═════ RECORDS SUPPLIED ═════
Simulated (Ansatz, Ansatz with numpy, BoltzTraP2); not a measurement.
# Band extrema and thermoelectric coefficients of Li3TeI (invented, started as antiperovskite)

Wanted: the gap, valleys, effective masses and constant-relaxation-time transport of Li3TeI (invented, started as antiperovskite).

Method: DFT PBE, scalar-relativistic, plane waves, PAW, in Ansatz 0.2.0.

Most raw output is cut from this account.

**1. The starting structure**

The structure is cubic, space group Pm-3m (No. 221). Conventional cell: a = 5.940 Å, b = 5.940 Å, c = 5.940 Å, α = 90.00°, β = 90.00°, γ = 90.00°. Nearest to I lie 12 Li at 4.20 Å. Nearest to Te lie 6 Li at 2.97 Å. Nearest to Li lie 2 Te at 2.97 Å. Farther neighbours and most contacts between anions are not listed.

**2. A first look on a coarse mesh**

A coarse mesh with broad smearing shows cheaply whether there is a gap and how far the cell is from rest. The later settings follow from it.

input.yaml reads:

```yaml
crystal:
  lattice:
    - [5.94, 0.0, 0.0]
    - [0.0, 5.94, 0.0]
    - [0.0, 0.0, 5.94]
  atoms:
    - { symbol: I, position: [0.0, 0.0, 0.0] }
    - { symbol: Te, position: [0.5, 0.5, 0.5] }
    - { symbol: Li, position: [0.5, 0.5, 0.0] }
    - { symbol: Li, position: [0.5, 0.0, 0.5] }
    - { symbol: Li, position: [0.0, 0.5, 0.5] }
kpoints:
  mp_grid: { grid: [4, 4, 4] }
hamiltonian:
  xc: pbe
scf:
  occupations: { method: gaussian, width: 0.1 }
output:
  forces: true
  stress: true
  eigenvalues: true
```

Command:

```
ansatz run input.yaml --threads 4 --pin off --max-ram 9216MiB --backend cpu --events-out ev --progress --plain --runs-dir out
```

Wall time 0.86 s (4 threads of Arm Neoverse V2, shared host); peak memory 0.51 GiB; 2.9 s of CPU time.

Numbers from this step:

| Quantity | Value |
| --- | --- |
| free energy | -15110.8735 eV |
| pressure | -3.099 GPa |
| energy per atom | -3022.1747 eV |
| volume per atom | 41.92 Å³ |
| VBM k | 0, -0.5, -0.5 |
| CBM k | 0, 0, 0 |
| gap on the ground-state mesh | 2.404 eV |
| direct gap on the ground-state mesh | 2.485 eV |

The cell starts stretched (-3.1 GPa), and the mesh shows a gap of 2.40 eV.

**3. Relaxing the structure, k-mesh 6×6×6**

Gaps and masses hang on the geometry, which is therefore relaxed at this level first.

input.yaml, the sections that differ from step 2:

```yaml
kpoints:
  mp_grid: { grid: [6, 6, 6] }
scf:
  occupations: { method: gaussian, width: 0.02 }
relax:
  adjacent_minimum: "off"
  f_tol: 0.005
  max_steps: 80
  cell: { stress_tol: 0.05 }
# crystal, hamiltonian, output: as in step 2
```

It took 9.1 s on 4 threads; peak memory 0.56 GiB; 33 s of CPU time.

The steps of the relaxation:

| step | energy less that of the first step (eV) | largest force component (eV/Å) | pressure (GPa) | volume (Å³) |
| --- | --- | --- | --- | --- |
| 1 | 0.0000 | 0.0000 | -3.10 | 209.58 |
═════

WORK ORDER | Take the first line of the material above as the start and the line that contains "Wanted: the gap, valleys, effective" as the end. Output only that span, every line exactly as it stands.

WRITTEN ANSWER |
Simulated (Ansatz, Ansatz with numpy, BoltzTraP2); not a measurement.
# Band extrema and thermoelectric coefficients of Li3TeI (invented, started as antiperovskite)

Wanted: the gap, valleys, effective masses and constant-relaxation-time transport of Li3TeI (invented, started as antiperovskite).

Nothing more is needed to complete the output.